◇ ◇ ◇ ◇ ◇ ◇ ◇
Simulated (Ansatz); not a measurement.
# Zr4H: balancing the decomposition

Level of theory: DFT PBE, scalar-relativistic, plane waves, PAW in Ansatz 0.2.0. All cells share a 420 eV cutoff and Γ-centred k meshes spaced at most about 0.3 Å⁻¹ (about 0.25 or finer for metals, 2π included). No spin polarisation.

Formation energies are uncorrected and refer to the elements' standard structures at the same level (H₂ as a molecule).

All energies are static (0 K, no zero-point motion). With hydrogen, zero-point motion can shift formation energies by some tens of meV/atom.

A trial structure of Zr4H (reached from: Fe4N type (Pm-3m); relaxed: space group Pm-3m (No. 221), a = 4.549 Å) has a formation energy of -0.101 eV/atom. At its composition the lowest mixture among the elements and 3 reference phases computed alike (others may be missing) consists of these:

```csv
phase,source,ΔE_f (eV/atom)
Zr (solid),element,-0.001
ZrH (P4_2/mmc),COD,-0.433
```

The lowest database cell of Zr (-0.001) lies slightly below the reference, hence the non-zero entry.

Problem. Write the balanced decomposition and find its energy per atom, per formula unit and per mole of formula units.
◇ ◇ ◇ ◇ ◇ ◇ ◇

Work task
Print out the records exactly as they were entered.

Response
Simulated (Ansatz); not a measurement.
# Zr4H: balancing the decomposition

Level of theory: DFT PBE, scalar-relativistic, plane waves, PAW in Ansatz 0.2.0. All cells share a 420 eV cutoff and Γ-centred k meshes spaced at most about 0.3 Å⁻¹ (about 0.25 or finer for metals, 2π included). No spin polarisation.

Formation energies are uncorrected and refer to the elements' standard structures at the same level (H₂ as a molecule).

All energies are static (0 K, no zero-point motion). With hydrogen, zero-point motion can shift formation energies by some tens of meV/atom.

A trial structure of Zr4H (reached from: Fe4N type (Pm-3m); relaxed: space group Pm-3m (No. 221), a = 4.549 Å) has a formation energy of -0.101 eV/atom. At its composition the lowest mixture among the elements and 3 reference phases computed alike (others may be missing) consists of these:

```csv
phase,source,ΔE_f (eV/atom)
Zr (solid),element,-0.001
ZrH (P4_2/mmc),COD,-0.433
```

The lowest database cell of Zr (-0.001) lies slightly below the reference, hence the non-zero entry.

Problem. Write the balanced decomposition and find its energy per atom, per formula unit and per mole of formula units.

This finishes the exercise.